### Work instruction
Once the line containing "All values are" is found in the records below, return it and each following line exactly, up to and including the line containing "and |V_zz| at Ru?", and nothing else.

Data section Block Start
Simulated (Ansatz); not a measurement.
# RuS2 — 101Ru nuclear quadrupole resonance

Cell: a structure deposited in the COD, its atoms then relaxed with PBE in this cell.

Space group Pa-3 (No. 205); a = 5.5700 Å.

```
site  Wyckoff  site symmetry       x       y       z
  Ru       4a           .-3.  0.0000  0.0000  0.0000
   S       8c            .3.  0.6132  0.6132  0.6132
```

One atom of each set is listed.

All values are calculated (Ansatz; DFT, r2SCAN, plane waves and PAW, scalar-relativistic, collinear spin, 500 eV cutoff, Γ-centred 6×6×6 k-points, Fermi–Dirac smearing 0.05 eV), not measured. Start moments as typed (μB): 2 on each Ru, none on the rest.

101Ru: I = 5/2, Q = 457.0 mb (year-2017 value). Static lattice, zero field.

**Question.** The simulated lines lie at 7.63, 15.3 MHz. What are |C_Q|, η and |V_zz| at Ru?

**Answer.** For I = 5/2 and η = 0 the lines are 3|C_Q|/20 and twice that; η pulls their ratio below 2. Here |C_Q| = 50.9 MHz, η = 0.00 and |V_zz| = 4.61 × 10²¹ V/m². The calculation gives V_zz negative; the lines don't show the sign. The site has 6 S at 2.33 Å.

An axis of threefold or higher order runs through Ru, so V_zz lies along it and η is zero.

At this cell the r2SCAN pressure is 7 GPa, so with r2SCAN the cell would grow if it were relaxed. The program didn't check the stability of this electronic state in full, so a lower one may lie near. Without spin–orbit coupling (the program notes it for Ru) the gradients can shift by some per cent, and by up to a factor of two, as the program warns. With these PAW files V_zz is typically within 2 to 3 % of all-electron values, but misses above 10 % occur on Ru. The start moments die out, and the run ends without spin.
Data section Block End

### Task answer
All values are calculated (Ansatz; DFT, r2SCAN, plane waves and PAW, scalar-relativistic, collinear spin, 500 eV cutoff, Γ-centred 6×6×6 k-points, Fermi–Dirac smearing 0.05 eV), not measured. Start moments as typed (μB): 2 on each Ru, none on the rest.

101Ru: I = 5/2, Q = 457.0 mb (year-2017 value). Static lattice, zero field.

**Question.** The simulated lines lie at 7.63, 15.3 MHz. What are |C_Q|, η and |V_zz| at Ru?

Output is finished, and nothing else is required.